Action item: Go through the entries below from the first line and transcribe each one exactly, ending with the line that contains "Q: How polar".

Entries supplied:
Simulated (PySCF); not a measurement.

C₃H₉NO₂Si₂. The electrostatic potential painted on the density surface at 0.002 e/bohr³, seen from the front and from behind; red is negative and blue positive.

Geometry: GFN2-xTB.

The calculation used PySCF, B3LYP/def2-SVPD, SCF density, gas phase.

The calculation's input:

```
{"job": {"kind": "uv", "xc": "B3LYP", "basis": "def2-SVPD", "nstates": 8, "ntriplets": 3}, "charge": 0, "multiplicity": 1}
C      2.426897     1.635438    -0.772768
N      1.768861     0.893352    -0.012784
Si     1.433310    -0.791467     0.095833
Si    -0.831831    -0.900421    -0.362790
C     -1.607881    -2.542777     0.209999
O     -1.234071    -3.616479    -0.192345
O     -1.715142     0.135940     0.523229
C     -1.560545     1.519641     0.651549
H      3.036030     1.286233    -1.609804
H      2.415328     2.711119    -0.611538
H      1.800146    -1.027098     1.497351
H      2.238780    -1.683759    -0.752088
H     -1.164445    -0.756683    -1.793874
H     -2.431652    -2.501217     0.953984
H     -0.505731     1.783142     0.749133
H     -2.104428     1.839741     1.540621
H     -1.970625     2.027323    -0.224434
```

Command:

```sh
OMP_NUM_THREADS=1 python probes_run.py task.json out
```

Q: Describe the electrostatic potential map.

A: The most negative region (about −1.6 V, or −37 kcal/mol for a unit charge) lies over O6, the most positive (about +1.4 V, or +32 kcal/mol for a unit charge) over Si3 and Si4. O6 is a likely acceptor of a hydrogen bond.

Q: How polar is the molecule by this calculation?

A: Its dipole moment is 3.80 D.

Written response:
Simulated (PySCF); not a measurement.

C₃H₉NO₂Si₂. The electrostatic potential painted on the density surface at 0.002 e/bohr³, seen from the front and from behind; red is negative and blue positive.

Geometry: GFN2-xTB.

The calculation used PySCF, B3LYP/def2-SVPD, SCF density, gas phase.

The calculation's input:

```
{"job": {"kind": "uv", "xc": "B3LYP", "basis": "def2-SVPD", "nstates": 8, "ntriplets": 3}, "charge": 0, "multiplicity": 1}
C      2.426897     1.635438    -0.772768
N      1.768861     0.893352    -0.012784
Si     1.433310    -0.791467     0.095833
Si    -0.831831    -0.900421    -0.362790
C     -1.607881    -2.542777     0.209999
O     -1.234071    -3.616479    -0.192345
O     -1.715142     0.135940     0.523229
C     -1.560545     1.519641     0.651549
H      3.036030     1.286233    -1.609804
H      2.415328     2.711119    -0.611538
H      1.800146    -1.027098     1.497351
H      2.238780    -1.683759    -0.752088
H     -1.164445    -0.756683    -1.793874
H     -2.431652    -2.501217     0.953984
H     -0.505731     1.783142     0.749133
H     -2.104428     1.839741     1.540621
H     -1.970625     2.027323    -0.224434
```

Command:

```sh
OMP_NUM_THREADS=1 python probes_run.py task.json out
```

Q: Describe the electrostatic potential map.

A: The most negative region (about −1.6 V, or −37 kcal/mol for a unit charge) lies over O6, the most positive (about +1.4 V, or +32 kcal/mol for a unit charge) over Si3 and Si4. O6 is a likely acceptor of a hydrogen bond.

Q: How polar is the molecule by this calculation?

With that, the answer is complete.